→ WORK REQUEST
Each record is to be printed exactly as given, down to the last mark.

......

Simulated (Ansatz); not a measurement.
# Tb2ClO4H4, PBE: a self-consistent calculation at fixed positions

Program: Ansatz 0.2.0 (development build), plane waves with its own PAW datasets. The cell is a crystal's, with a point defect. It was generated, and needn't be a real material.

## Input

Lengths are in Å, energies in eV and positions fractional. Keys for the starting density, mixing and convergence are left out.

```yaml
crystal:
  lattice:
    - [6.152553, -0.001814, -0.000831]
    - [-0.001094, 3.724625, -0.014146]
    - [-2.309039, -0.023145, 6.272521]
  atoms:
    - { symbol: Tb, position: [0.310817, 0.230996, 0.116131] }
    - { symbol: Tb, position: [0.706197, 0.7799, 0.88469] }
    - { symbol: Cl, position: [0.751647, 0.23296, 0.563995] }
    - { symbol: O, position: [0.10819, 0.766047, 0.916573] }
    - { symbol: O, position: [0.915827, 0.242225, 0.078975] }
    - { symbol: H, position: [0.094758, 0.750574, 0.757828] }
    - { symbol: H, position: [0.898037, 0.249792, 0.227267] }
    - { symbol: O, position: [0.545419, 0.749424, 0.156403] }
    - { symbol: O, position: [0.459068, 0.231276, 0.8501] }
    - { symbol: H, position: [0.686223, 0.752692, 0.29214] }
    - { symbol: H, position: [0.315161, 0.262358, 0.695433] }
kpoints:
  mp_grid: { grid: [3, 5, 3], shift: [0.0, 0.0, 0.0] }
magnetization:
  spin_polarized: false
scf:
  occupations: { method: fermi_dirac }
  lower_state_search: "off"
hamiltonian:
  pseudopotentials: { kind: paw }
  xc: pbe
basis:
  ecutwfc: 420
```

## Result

......

→ RESULT
Simulated (Ansatz); not a measurement.
# Tb2ClO4H4, PBE: a self-consistent calculation at fixed positions

Program: Ansatz 0.2.0 (development build), plane waves with its own PAW datasets. The cell is a crystal's, with a point defect. It was generated, and needn't be a real material.

## Input

Lengths are in Å, energies in eV and positions fractional. Keys for the starting density, mixing and convergence are left out.

```yaml
crystal:
  lattice:
    - [6.152553, -0.001814, -0.000831]
    - [-0.001094, 3.724625, -0.014146]
    - [-2.309039, -0.023145, 6.272521]
  atoms:
    - { symbol: Tb, position: [0.310817, 0.230996, 0.116131] }
    - { symbol: Tb, position: [0.706197, 0.7799, 0.88469] }
    - { symbol: Cl, position: [0.751647, 0.23296, 0.563995] }
    - { symbol: O, position: [0.10819, 0.766047, 0.916573] }
    - { symbol: O, position: [0.915827, 0.242225, 0.078975] }
    - { symbol: H, position: [0.094758, 0.750574, 0.757828] }
    - { symbol: H, position: [0.898037, 0.249792, 0.227267] }
    - { symbol: O, position: [0.545419, 0.749424, 0.156403] }
    - { symbol: O, position: [0.459068, 0.231276, 0.8501] }
    - { symbol: H, position: [0.686223, 0.752692, 0.29214] }
    - { symbol: H, position: [0.315161, 0.262358, 0.695433] }
kpoints:
  mp_grid: { grid: [3, 5, 3], shift: [0.0, 0.0, 0.0] }
magnetization:
  spin_polarized: false
scf:
  occupations: { method: fermi_dirac }
  lower_state_search: "off"
hamiltonian:
  pseudopotentials: { kind: paw }
  xc: pbe
basis:
  ecutwfc: 420
```

## Result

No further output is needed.